• _Work order_
Write the entries out exactly, with the final line being the one containing "LDA, PBE, PBEsol, PBE-D3(BJ): the".

• _Data records_
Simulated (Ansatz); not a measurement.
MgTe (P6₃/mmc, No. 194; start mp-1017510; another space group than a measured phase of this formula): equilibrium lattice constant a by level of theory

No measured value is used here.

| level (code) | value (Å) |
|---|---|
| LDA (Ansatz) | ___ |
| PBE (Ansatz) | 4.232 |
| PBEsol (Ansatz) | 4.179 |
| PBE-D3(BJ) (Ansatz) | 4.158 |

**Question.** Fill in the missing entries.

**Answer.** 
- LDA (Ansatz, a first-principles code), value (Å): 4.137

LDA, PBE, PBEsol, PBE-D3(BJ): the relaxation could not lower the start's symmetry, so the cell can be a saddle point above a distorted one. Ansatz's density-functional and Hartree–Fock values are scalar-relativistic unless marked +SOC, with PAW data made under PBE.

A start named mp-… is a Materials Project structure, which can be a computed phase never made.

• _Task answer_
Simulated (Ansatz); not a measurement.
MgTe (P6₃/mmc, No. 194; start mp-1017510; another space group than a measured phase of this formula): equilibrium lattice constant a by level of theory

No measured value is used here.

| level (code) | value (Å) |
|---|---|
| LDA (Ansatz) | ___ |
| PBE (Ansatz) | 4.232 |
| PBEsol (Ansatz) | 4.179 |
| PBE-D3(BJ) (Ansatz) | 4.158 |

**Question.** Fill in the missing entries.

**Answer.** 
- LDA (Ansatz, a first-principles code), value (Å): 4.137

LDA, PBE, PBEsol, PBE-D3(BJ): the relaxation could not lower the start's symmetry, so the cell can be a saddle point above a distorted one. Ansatz's density-functional and Hartree–Fock values are scalar-relativistic unless marked +SOC, with PAW data made under PBE.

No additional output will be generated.